- _BRIEF_
Reproduce all records below exactly.

=== STORED DATA ===
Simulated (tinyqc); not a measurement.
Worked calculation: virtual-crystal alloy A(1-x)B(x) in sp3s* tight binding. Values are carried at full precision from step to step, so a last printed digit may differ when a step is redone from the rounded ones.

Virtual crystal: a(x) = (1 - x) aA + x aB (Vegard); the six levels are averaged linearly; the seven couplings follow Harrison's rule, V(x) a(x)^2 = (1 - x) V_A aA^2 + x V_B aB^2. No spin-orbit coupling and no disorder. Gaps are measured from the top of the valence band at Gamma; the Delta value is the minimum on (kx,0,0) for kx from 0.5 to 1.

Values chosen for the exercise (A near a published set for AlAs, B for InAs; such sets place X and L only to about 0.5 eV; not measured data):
===

- _SOLUTION_
Simulated (tinyqc); not a measurement.
Worked calculation: virtual-crystal alloy A(1-x)B(x) in sp3s* tight binding. Values are carried at full precision from step to step, so a last printed digit may differ when a step is redone from the rounded ones.

Virtual crystal: a(x) = (1 - x) aA + x aB (Vegard); the six levels are averaged linearly; the seven couplings follow Harrison's rule, V(x) a(x)^2 = (1 - x) V_A aA^2 + x V_B aB^2. No spin-orbit coupling and no disorder. Gaps are measured from the top of the valence band at Gamma; the Delta value is the minimum on (kx,0,0) for kx from 0.5 to 1.

Values chosen for the exercise (A near a published set for AlAs, B for InAs; such sets place X and L only to about 0.5 eV; not measured data):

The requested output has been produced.